§ DATA SUPPLIED
• • •

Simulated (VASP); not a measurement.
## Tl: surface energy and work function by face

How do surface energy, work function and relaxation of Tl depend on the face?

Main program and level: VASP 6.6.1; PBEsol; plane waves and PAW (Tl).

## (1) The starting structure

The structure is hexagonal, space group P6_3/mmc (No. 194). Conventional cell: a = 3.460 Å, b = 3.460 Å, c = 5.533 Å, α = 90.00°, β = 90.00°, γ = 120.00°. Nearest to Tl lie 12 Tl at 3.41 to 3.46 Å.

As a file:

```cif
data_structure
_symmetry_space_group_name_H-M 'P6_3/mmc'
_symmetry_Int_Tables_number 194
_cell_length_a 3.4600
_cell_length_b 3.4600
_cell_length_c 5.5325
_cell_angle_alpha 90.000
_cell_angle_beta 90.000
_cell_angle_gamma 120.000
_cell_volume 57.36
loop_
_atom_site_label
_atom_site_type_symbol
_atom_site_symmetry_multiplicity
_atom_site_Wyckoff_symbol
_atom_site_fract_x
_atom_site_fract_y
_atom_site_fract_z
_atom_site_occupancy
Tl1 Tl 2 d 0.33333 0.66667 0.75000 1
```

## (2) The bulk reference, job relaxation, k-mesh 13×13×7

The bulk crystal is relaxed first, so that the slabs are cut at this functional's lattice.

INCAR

• • •

§ ASSIGNED TASK
Everything above from the line containing "## (2) The bulk" down to the line containing "The bulk crystal" is to be transcribed exactly, with both of those lines included and nothing else added.

§ WORKED SOLUTION
## (2) The bulk reference, job relaxation, k-mesh 13×13×7

The bulk crystal is relaxed first, so that the slabs are cut at this functional's lattice.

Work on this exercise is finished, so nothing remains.